» REQUIREMENT:
All of the lines below should be copied word for word.

» EXCERPTED DATA:
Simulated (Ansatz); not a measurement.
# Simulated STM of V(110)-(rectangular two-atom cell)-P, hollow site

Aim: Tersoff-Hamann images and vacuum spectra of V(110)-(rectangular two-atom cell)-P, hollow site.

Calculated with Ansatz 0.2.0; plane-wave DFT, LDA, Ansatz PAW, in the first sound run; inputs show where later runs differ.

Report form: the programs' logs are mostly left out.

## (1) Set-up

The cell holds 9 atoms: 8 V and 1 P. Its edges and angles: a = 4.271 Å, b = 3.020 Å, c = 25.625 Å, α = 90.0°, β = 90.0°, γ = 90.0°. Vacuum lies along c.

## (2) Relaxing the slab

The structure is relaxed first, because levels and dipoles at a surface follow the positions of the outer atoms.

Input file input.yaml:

» WRITTEN ANSWER:
Simulated (Ansatz); not a measurement.
# Simulated STM of V(110)-(rectangular two-atom cell)-P, hollow site

Aim: Tersoff-Hamann images and vacuum spectra of V(110)-(rectangular two-atom cell)-P, hollow site.

Calculated with Ansatz 0.2.0; plane-wave DFT, LDA, Ansatz PAW, in the first sound run; inputs show where later runs differ.

Report form: the programs' logs are mostly left out.

## (1) Set-up

The cell holds 9 atoms: 8 V and 1 P. Its edges and angles: a = 4.271 Å, b = 3.020 Å, c = 25.625 Å, α = 90.0°, β = 90.0°, γ = 90.0°. Vacuum lies along c.

## (2) Relaxing the slab

The structure is relaxed first, because levels and dipoles at a surface follow the positions of the outer atoms.

Input file input.yaml:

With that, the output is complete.